* [Data section]:
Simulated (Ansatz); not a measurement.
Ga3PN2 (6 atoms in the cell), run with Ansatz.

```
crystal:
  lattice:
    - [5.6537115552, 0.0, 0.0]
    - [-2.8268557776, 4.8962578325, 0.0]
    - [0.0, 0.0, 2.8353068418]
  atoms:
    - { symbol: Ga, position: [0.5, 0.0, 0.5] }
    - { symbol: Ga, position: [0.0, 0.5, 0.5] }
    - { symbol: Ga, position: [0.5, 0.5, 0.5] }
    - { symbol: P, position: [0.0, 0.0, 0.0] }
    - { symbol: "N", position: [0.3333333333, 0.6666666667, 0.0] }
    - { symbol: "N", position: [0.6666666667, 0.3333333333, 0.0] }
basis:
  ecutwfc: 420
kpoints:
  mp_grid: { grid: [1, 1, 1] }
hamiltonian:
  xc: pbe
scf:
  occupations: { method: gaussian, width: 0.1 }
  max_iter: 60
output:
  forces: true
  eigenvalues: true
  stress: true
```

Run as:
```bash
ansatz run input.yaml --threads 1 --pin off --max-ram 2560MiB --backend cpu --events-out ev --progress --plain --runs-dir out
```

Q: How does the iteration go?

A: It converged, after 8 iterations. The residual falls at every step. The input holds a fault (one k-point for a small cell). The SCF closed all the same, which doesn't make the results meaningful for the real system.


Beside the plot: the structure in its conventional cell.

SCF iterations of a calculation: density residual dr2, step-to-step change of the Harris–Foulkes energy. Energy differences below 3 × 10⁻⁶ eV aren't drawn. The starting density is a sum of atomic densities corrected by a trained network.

* [Work instruction]: Your task is to set down only the lines that run from the opening of the listing to the line with "Beside the plot: the", both ends included, each unchanged.

* [Solution]:
Simulated (Ansatz); not a measurement.
Ga3PN2 (6 atoms in the cell), run with Ansatz.

```
crystal:
  lattice:
    - [5.6537115552, 0.0, 0.0]
    - [-2.8268557776, 4.8962578325, 0.0]
    - [0.0, 0.0, 2.8353068418]
  atoms:
    - { symbol: Ga, position: [0.5, 0.0, 0.5] }
    - { symbol: Ga, position: [0.0, 0.5, 0.5] }
    - { symbol: Ga, position: [0.5, 0.5, 0.5] }
    - { symbol: P, position: [0.0, 0.0, 0.0] }
    - { symbol: "N", position: [0.3333333333, 0.6666666667, 0.0] }
    - { symbol: "N", position: [0.6666666667, 0.3333333333, 0.0] }
basis:
  ecutwfc: 420
kpoints:
  mp_grid: { grid: [1, 1, 1] }
hamiltonian:
  xc: pbe
scf:
  occupations: { method: gaussian, width: 0.1 }
  max_iter: 60
output:
  forces: true
  eigenvalues: true
  stress: true
```

Run as:
```bash
ansatz run input.yaml --threads 1 --pin off --max-ram 2560MiB --backend cpu --events-out ev --progress --plain --runs-dir out
```

Q: How does the iteration go?

A: It converged, after 8 iterations. The residual falls at every step. The input holds a fault (one k-point for a small cell). The SCF closed all the same, which doesn't make the results meaningful for the real system.


Beside the plot: the structure in its conventional cell.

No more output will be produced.